- Information shown:
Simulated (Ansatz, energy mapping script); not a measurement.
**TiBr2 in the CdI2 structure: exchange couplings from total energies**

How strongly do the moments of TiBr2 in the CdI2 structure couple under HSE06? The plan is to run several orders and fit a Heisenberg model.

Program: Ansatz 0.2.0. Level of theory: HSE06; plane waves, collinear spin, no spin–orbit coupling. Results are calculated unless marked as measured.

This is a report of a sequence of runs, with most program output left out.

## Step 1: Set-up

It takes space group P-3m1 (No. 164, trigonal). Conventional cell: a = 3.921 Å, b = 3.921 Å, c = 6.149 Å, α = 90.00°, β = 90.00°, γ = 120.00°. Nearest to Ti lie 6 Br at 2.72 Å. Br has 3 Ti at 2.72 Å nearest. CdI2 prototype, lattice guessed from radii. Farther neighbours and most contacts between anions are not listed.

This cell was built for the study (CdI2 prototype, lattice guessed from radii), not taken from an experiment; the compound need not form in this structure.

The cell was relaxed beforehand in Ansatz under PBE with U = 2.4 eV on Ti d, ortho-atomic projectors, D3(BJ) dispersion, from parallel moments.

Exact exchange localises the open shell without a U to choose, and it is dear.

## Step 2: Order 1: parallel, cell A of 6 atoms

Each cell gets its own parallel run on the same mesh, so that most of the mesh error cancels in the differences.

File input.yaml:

- Work order: Retype all the data, keeping every character the same.

- Exercise answer:
Simulated (Ansatz, energy mapping script); not a measurement.
**TiBr2 in the CdI2 structure: exchange couplings from total energies**

How strongly do the moments of TiBr2 in the CdI2 structure couple under HSE06? The plan is to run several orders and fit a Heisenberg model.

Program: Ansatz 0.2.0. Level of theory: HSE06; plane waves, collinear spin, no spin–orbit coupling. Results are calculated unless marked as measured.

This is a report of a sequence of runs, with most program output left out.

## Step 1: Set-up

It takes space group P-3m1 (No. 164, trigonal). Conventional cell: a = 3.921 Å, b = 3.921 Å, c = 6.149 Å, α = 90.00°, β = 90.00°, γ = 120.00°. Nearest to Ti lie 6 Br at 2.72 Å. Br has 3 Ti at 2.72 Å nearest. CdI2 prototype, lattice guessed from radii. Farther neighbours and most contacts between anions are not listed.

This cell was built for the study (CdI2 prototype, lattice guessed from radii), not taken from an experiment; the compound need not form in this structure.

The cell was relaxed beforehand in Ansatz under PBE with U = 2.4 eV on Ti d, ortho-atomic projectors, D3(BJ) dispersion, from parallel moments.

Exact exchange localises the open shell without a U to choose, and it is dear.

## Step 2: Order 1: parallel, cell A of 6 atoms

Each cell gets its own parallel run on the same mesh, so that most of the mesh error cancels in the differences.

File input.yaml:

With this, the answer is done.